Brief
Output, please, exactly those lines of the listing that come before the line with "### 1 The cell of the first run", along with that line itself.

Dataset
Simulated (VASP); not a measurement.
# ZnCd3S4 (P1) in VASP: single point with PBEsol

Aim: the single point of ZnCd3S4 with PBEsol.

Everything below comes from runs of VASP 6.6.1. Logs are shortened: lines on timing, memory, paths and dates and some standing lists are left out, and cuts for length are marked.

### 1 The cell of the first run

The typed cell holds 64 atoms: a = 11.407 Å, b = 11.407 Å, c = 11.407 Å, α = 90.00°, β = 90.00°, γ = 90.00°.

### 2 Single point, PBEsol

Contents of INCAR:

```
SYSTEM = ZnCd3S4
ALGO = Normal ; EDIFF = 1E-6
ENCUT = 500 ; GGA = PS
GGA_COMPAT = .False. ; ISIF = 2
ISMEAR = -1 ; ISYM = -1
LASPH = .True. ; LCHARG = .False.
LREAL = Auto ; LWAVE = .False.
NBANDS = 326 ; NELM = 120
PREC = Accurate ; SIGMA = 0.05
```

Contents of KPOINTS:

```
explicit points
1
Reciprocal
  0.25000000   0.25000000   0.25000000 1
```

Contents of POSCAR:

Written answer
Simulated (VASP); not a measurement.
# ZnCd3S4 (P1) in VASP: single point with PBEsol

Aim: the single point of ZnCd3S4 with PBEsol.

Everything below comes from runs of VASP 6.6.1. Logs are shortened: lines on timing, memory, paths and dates and some standing lists are left out, and cuts for length are marked.

### 1 The cell of the first run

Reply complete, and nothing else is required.